ACTIVITY | A faithful, complete copy of the entries is the sole expected answer.

##### DATASET EXCERPTS

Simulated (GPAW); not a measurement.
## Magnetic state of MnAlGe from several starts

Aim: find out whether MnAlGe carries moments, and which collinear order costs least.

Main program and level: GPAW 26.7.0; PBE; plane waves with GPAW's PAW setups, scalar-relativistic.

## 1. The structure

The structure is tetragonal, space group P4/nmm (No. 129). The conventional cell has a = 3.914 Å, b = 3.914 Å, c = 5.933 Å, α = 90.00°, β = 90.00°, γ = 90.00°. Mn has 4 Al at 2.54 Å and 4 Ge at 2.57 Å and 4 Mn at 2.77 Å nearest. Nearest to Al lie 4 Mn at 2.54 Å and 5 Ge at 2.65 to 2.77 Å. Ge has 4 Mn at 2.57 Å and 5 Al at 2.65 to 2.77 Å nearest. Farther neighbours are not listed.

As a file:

##########

EXERCISE RESPONSE |
Simulated (GPAW); not a measurement.
## Magnetic state of MnAlGe from several starts

Aim: find out whether MnAlGe carries moments, and which collinear order costs least.

Main program and level: GPAW 26.7.0; PBE; plane waves with GPAW's PAW setups, scalar-relativistic.

## 1. The structure

The structure is tetragonal, space group P4/nmm (No. 129). The conventional cell has a = 3.914 Å, b = 3.914 Å, c = 5.933 Å, α = 90.00°, β = 90.00°, γ = 90.00°. Mn has 4 Al at 2.54 Å and 4 Ge at 2.57 Å and 4 Mn at 2.77 Å nearest. Nearest to Al lie 4 Mn at 2.54 Å and 5 Ge at 2.65 to 2.77 Å. Ge has 4 Mn at 2.57 Å and 5 Al at 2.65 to 2.77 Å nearest. Farther neighbours are not listed.

As a file:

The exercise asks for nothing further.